# Work item
Using the data below, output the first line and every line after it up to and including the line containing "The crystal is", exactly as written and with nothing added.

[Dataset Boundary: Start]

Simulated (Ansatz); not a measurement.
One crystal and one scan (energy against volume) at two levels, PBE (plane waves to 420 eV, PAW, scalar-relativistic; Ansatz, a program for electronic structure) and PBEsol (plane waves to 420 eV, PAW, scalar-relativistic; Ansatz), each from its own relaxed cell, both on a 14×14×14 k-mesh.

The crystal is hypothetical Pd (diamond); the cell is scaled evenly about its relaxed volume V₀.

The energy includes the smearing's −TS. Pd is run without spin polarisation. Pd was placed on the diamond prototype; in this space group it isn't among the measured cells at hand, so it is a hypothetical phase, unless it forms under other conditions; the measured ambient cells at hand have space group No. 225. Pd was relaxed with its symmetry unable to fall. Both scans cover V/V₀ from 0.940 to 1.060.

[Dataset Boundary: End]

# Written solution
Simulated (Ansatz); not a measurement.
One crystal and one scan (energy against volume) at two levels, PBE (plane waves to 420 eV, PAW, scalar-relativistic; Ansatz, a program for electronic structure) and PBEsol (plane waves to 420 eV, PAW, scalar-relativistic; Ansatz), each from its own relaxed cell, both on a 14×14×14 k-mesh.

The crystal is hypothetical Pd (diamond); the cell is scaled evenly about its relaxed volume V₀.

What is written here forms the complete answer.